++++ LISTED ENTRIES

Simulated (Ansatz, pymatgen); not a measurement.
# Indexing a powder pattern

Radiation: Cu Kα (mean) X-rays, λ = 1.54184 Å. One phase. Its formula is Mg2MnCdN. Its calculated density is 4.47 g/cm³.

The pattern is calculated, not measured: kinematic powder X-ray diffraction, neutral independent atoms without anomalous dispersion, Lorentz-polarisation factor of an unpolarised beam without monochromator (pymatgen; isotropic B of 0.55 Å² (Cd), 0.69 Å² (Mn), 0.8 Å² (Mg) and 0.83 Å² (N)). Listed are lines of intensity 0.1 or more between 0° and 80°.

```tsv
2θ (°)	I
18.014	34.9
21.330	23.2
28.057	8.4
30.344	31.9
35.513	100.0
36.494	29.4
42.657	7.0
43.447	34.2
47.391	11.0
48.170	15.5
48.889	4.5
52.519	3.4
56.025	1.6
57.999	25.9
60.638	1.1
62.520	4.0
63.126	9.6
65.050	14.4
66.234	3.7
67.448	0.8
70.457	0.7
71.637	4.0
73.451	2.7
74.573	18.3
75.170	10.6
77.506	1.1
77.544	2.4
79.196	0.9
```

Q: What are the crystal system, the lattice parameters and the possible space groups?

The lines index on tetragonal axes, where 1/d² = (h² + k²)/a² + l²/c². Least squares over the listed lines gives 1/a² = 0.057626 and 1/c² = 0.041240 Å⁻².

++++++++

WORK TASK: Give back the data above word for word.

TASK OUTPUT:
Simulated (Ansatz, pymatgen); not a measurement.
# Indexing a powder pattern

Radiation: Cu Kα (mean) X-rays, λ = 1.54184 Å. One phase. Its formula is Mg2MnCdN. Its calculated density is 4.47 g/cm³.

The pattern is calculated, not measured: kinematic powder X-ray diffraction, neutral independent atoms without anomalous dispersion, Lorentz-polarisation factor of an unpolarised beam without monochromator (pymatgen; isotropic B of 0.55 Å² (Cd), 0.69 Å² (Mn), 0.8 Å² (Mg) and 0.83 Å² (N)). Listed are lines of intensity 0.1 or more between 0° and 80°.

```tsv
2θ (°)	I
18.014	34.9
21.330	23.2
28.057	8.4
30.344	31.9
35.513	100.0
36.494	29.4
42.657	7.0
43.447	34.2
47.391	11.0
48.170	15.5
48.889	4.5
52.519	3.4
56.025	1.6
57.999	25.9
60.638	1.1
62.520	4.0
63.126	9.6
65.050	14.4
66.234	3.7
67.448	0.8
70.457	0.7
71.637	4.0
73.451	2.7
74.573	18.3
75.170	10.6
77.506	1.1
77.544	2.4
79.196	0.9
```

Q: What are the crystal system, the lattice parameters and the possible space groups?

The lines index on tetragonal axes, where 1/d² = (h² + k²)/a² + l²/c². Least squares over the listed lines gives 1/a² = 0.057626 and 1/c² = 0.041240 Å⁻².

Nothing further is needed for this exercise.